## Information supplied
---------------

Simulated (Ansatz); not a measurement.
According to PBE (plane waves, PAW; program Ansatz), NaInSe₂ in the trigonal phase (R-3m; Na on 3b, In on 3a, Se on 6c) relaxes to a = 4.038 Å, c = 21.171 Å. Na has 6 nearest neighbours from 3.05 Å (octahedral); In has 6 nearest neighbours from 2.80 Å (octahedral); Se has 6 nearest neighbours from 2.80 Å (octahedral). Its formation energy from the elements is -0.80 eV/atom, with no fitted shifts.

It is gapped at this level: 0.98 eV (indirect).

---------------

## Work instruction
All of the records above should be copied exactly.

## Task result
Simulated (Ansatz); not a measurement.
According to PBE (plane waves, PAW; program Ansatz), NaInSe₂ in the trigonal phase (R-3m; Na on 3b, In on 3a, Se on 6c) relaxes to a = 4.038 Å, c = 21.171 Å. Na has 6 nearest neighbours from 3.05 Å (octahedral); In has 6 nearest neighbours from 2.80 Å (octahedral); Se has 6 nearest neighbours from 2.80 Å (octahedral). Its formation energy from the elements is -0.80 eV/atom, with no fitted shifts.

It is gapped at this level: 0.98 eV (indirect).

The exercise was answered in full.